» **PROVIDED MATERIAL**:
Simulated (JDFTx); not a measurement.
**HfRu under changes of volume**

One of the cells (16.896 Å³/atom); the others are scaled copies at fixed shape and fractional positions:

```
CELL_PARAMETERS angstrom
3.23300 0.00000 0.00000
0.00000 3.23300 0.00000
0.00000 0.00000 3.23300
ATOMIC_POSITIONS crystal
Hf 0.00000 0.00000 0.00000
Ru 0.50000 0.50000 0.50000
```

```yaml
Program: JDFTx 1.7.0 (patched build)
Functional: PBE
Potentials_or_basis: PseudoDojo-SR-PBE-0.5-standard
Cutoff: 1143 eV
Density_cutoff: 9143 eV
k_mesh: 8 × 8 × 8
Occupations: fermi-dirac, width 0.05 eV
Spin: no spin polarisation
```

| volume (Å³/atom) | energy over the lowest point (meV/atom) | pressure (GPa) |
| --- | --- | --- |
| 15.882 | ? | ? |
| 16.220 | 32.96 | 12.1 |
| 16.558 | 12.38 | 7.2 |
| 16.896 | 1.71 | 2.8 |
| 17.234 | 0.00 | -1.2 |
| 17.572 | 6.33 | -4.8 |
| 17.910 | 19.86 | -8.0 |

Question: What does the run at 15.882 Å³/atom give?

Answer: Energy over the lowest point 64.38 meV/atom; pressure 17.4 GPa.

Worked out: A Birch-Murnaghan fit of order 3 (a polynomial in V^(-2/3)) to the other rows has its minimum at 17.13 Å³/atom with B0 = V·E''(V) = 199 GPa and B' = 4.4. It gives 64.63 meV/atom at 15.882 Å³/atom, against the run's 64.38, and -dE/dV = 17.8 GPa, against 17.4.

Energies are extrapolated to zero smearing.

» **WORK ITEM**: The reply should consist solely of the lines above from the one that has "Answer: Energy over" through the one that has "Worked out: A", reproduced exactly.

» **TASK SOLUTION**:
Answer: Energy over the lowest point 64.38 meV/atom; pressure 17.4 GPa.

Worked out: A Birch-Murnaghan fit of order 3 (a polynomial in V^(-2/3)) to the other rows has its minimum at 17.13 Å³/atom with B0 = V·E''(V) = 199 GPa and B' = 4.4. It gives 64.63 meV/atom at 15.882 Å³/atom, against the run's 64.38, and -dE/dV = 17.8 GPa, against 17.4.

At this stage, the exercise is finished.